* [REQUIRED ACTION]:
Look through the data below and extract, unchanged, the lines from the one that contains "19 atoms, charge" to the one that contains "The driver reads", both included.

* [INFORMATION SHOWN]:
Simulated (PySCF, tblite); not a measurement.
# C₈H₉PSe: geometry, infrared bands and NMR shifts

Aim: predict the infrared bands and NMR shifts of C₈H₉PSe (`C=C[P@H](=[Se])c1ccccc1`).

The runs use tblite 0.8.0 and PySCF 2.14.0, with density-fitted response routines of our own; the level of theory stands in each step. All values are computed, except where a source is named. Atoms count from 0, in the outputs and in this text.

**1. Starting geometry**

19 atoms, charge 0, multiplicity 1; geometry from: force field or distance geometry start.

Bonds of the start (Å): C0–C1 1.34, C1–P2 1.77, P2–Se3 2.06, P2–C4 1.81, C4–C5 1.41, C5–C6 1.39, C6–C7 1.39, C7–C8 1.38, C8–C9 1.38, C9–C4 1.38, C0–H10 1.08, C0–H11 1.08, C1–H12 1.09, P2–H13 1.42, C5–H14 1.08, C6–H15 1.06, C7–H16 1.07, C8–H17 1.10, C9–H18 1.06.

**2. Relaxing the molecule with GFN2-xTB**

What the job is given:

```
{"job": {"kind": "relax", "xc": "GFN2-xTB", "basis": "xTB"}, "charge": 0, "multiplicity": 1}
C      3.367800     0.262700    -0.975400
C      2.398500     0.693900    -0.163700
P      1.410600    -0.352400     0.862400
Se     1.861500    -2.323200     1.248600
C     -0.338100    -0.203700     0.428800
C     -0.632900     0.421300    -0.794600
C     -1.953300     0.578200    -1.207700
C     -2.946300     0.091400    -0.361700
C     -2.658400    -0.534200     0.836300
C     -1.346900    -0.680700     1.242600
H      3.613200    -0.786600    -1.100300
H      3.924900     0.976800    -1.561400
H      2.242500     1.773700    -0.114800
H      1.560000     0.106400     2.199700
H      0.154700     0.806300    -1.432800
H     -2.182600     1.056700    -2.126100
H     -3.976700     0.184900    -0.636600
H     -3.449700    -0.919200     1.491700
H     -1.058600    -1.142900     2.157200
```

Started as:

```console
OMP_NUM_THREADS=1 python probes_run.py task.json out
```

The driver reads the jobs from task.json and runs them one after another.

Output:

* [SOLUTION]:
19 atoms, charge 0, multiplicity 1; geometry from: force field or distance geometry start.

Bonds of the start (Å): C0–C1 1.34, C1–P2 1.77, P2–Se3 2.06, P2–C4 1.81, C4–C5 1.41, C5–C6 1.39, C6–C7 1.39, C7–C8 1.38, C8–C9 1.38, C9–C4 1.38, C0–H10 1.08, C0–H11 1.08, C1–H12 1.09, P2–H13 1.42, C5–H14 1.08, C6–H15 1.06, C7–H16 1.07, C8–H17 1.10, C9–H18 1.06.

**2. Relaxing the molecule with GFN2-xTB**

What the job is given:

```
{"job": {"kind": "relax", "xc": "GFN2-xTB", "basis": "xTB"}, "charge": 0, "multiplicity": 1}
C      3.367800     0.262700    -0.975400
C      2.398500     0.693900    -0.163700
P      1.410600    -0.352400     0.862400
Se     1.861500    -2.323200     1.248600
C     -0.338100    -0.203700     0.428800
C     -0.632900     0.421300    -0.794600
C     -1.953300     0.578200    -1.207700
C     -2.946300     0.091400    -0.361700
C     -2.658400    -0.534200     0.836300
C     -1.346900    -0.680700     1.242600
H      3.613200    -0.786600    -1.100300
H      3.924900     0.976800    -1.561400
H      2.242500     1.773700    -0.114800
H      1.560000     0.106400     2.199700
H      0.154700     0.806300    -1.432800
H     -2.182600     1.056700    -2.126100
H     -3.976700     0.184900    -0.636600
H     -3.449700    -0.919200     1.491700
H     -1.058600    -1.142900     2.157200
```

Started as:

```console
OMP_NUM_THREADS=1 python probes_run.py task.json out
```

The driver reads the jobs from task.json and runs them one after another.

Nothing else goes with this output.